- Supplied records -
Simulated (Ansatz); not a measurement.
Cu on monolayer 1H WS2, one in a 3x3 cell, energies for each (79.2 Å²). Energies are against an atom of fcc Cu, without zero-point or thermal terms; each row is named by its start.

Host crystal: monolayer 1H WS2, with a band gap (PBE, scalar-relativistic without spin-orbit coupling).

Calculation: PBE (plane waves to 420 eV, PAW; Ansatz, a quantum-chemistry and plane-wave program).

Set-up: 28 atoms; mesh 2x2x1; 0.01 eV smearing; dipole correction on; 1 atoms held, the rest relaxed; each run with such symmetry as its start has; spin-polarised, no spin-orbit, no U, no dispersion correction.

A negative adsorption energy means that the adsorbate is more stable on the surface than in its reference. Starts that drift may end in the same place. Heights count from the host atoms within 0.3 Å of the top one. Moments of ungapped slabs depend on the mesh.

- Requirement -
Look above and return each line of the records exactly, from the very first through the line with "Set-up: 28 atoms;", both included.

- Exercise response -
Simulated (Ansatz); not a measurement.
Cu on monolayer 1H WS2, one in a 3x3 cell, energies for each (79.2 Å²). Energies are against an atom of fcc Cu, without zero-point or thermal terms; each row is named by its start.

Host crystal: monolayer 1H WS2, with a band gap (PBE, scalar-relativistic without spin-orbit coupling).

Calculation: PBE (plane waves to 420 eV, PAW; Ansatz, a quantum-chemistry and plane-wave program).

Set-up: 28 atoms; mesh 2x2x1; 0.01 eV smearing; dipole correction on; 1 atoms held, the rest relaxed; each run with such symmetry as its start has; spin-polarised, no spin-orbit, no U, no dispersion correction.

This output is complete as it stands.